■ TASK ITEM: All lines from the opening of the data to the line containing "Program: Ansatz 0.2.0." must be returned unchanged, and only those lines.

■ DATA FOR REVIEW:
◆ ◆ ◆

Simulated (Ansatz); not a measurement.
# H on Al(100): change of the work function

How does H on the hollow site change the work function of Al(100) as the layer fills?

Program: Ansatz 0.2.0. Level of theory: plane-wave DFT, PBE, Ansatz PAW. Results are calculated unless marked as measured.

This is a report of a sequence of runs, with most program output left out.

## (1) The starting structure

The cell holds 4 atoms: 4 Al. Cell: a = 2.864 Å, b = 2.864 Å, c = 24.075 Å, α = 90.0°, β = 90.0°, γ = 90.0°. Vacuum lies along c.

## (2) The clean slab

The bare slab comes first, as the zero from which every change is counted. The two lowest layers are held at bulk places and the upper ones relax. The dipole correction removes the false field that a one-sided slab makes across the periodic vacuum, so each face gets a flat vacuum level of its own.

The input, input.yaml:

◆ ◆ ◆

■ TASK RESPONSE:
Simulated (Ansatz); not a measurement.
# H on Al(100): change of the work function

How does H on the hollow site change the work function of Al(100) as the layer fills?

Program: Ansatz 0.2.0. Level of theory: plane-wave DFT, PBE, Ansatz PAW. Results are calculated unless marked as measured.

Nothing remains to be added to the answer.